_Work task_
All of the records are to be reproduced exactly.

##### Material provided
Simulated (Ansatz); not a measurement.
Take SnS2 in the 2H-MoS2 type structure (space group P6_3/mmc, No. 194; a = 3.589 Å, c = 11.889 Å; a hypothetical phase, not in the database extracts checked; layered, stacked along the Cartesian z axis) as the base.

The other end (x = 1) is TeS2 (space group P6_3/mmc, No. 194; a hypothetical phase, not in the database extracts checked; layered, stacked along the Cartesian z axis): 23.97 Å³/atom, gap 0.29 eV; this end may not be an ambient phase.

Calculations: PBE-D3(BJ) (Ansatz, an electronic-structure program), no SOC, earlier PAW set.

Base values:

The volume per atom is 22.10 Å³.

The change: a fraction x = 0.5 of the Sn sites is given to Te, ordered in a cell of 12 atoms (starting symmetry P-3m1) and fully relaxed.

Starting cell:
##########

_Result_
Simulated (Ansatz); not a measurement.
Take SnS2 in the 2H-MoS2 type structure (space group P6_3/mmc, No. 194; a = 3.589 Å, c = 11.889 Å; a hypothetical phase, not in the database extracts checked; layered, stacked along the Cartesian z axis) as the base.

The other end (x = 1) is TeS2 (space group P6_3/mmc, No. 194; a hypothetical phase, not in the database extracts checked; layered, stacked along the Cartesian z axis): 23.97 Å³/atom, gap 0.29 eV; this end may not be an ambient phase.

Calculations: PBE-D3(BJ) (Ansatz, an electronic-structure program), no SOC, earlier PAW set.

Base values:

The volume per atom is 22.10 Å³.

The change: a fraction x = 0.5 of the Sn sites is given to Te, ordered in a cell of 12 atoms (starting symmetry P-3m1) and fully relaxed.

Starting cell:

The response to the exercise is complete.